- _Assigned task_
How does the data below read from its first line through the line containing "Spin–orbit coupling is"? Print those lines exactly.

*** Record set Section Begins ***

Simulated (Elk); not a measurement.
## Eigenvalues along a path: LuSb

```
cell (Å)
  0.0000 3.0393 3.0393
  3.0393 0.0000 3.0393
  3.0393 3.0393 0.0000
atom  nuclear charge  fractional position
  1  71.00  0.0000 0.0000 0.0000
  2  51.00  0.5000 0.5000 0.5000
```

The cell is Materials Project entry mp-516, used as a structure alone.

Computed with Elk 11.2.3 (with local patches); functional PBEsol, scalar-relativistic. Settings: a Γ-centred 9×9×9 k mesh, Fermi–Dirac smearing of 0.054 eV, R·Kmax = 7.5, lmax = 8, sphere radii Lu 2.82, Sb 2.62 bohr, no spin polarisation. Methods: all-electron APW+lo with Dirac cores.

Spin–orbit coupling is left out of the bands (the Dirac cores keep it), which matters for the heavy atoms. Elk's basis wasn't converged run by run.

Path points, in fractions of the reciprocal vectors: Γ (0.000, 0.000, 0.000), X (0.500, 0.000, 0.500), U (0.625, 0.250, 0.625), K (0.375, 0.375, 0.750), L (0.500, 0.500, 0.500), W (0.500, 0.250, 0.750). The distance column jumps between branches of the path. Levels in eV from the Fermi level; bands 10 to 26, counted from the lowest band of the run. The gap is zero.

*** Record set Section Ends ***

- _Task output_
Simulated (Elk); not a measurement.
## Eigenvalues along a path: LuSb

```
cell (Å)
  0.0000 3.0393 3.0393
  3.0393 0.0000 3.0393
  3.0393 3.0393 0.0000
atom  nuclear charge  fractional position
  1  71.00  0.0000 0.0000 0.0000
  2  51.00  0.5000 0.5000 0.5000
```

The cell is Materials Project entry mp-516, used as a structure alone.

Computed with Elk 11.2.3 (with local patches); functional PBEsol, scalar-relativistic. Settings: a Γ-centred 9×9×9 k mesh, Fermi–Dirac smearing of 0.054 eV, R·Kmax = 7.5, lmax = 8, sphere radii Lu 2.82, Sb 2.62 bohr, no spin polarisation. Methods: all-electron APW+lo with Dirac cores.

Spin–orbit coupling is left out of the bands (the Dirac cores keep it), which matters for the heavy atoms. Elk's basis wasn't converged run by run.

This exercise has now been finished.